ASSIGNMENT =>
Of all the lines below, return only those starting with the line holding "# Green-function transport: two" and going on through the line holding "Changed here: antiparallel.", exactly as written.

RECORDS PROVIDED =>
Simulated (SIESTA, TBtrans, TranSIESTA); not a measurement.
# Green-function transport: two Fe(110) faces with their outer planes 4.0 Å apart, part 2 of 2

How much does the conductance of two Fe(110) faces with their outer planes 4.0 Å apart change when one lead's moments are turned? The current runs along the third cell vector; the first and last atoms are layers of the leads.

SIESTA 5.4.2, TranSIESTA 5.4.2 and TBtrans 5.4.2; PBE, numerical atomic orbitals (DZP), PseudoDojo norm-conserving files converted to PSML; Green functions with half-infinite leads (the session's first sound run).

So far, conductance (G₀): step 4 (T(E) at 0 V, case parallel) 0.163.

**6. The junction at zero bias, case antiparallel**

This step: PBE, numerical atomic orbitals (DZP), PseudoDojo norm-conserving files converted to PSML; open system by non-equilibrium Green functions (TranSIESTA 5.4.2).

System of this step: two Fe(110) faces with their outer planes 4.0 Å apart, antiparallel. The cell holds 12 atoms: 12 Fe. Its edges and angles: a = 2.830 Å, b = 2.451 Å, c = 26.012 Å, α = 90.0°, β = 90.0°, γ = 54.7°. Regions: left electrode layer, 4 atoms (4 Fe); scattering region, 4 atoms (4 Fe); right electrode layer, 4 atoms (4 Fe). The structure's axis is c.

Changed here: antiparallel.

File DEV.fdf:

ANSWER BOX =>
# Green-function transport: two Fe(110) faces with their outer planes 4.0 Å apart, part 2 of 2

How much does the conductance of two Fe(110) faces with their outer planes 4.0 Å apart change when one lead's moments are turned? The current runs along the third cell vector; the first and last atoms are layers of the leads.

SIESTA 5.4.2, TranSIESTA 5.4.2 and TBtrans 5.4.2; PBE, numerical atomic orbitals (DZP), PseudoDojo norm-conserving files converted to PSML; Green functions with half-infinite leads (the session's first sound run).

So far, conductance (G₀): step 4 (T(E) at 0 V, case parallel) 0.163.

**6. The junction at zero bias, case antiparallel**

This step: PBE, numerical atomic orbitals (DZP), PseudoDojo norm-conserving files converted to PSML; open system by non-equilibrium Green functions (TranSIESTA 5.4.2).

System of this step: two Fe(110) faces with their outer planes 4.0 Å apart, antiparallel. The cell holds 12 atoms: 12 Fe. Its edges and angles: a = 2.830 Å, b = 2.451 Å, c = 26.012 Å, α = 90.0°, β = 90.0°, γ = 54.7°. Regions: left electrode layer, 4 atoms (4 Fe); scattering region, 4 atoms (4 Fe); right electrode layer, 4 atoms (4 Fe). The structure's axis is c.

Changed here: antiparallel.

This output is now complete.